++++ PROVIDED DATA
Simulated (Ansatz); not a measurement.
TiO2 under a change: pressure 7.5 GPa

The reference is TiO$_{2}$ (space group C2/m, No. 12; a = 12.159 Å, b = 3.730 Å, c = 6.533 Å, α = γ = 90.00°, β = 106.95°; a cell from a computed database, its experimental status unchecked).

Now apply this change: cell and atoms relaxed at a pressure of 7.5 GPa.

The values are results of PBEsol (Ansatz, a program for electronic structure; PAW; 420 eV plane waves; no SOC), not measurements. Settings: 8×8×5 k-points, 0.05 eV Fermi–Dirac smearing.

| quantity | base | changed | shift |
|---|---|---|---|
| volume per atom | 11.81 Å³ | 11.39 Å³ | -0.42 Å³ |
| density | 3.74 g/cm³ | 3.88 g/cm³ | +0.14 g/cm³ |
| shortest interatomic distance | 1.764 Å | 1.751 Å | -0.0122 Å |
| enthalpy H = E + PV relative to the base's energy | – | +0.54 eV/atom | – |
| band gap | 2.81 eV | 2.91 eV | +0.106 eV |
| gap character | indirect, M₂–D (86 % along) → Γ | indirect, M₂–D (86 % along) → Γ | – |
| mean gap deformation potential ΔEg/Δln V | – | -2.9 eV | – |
++++++++

◆ REQUIREMENT: One stretch of the lines above is wanted, from the line that contains "-0.0122 Å |" through the line that contains "along) → Γ | – |". Output it exactly.

◆ TASK RESPONSE:
| shortest interatomic distance | 1.764 Å | 1.751 Å | -0.0122 Å |
| enthalpy H = E + PV relative to the base's energy | – | +0.54 eV/atom | – |
| band gap | 2.81 eV | 2.91 eV | +0.106 eV |
| gap character | indirect, M₂–D (86 % along) → Γ | indirect, M₂–D (86 % along) → Γ | – |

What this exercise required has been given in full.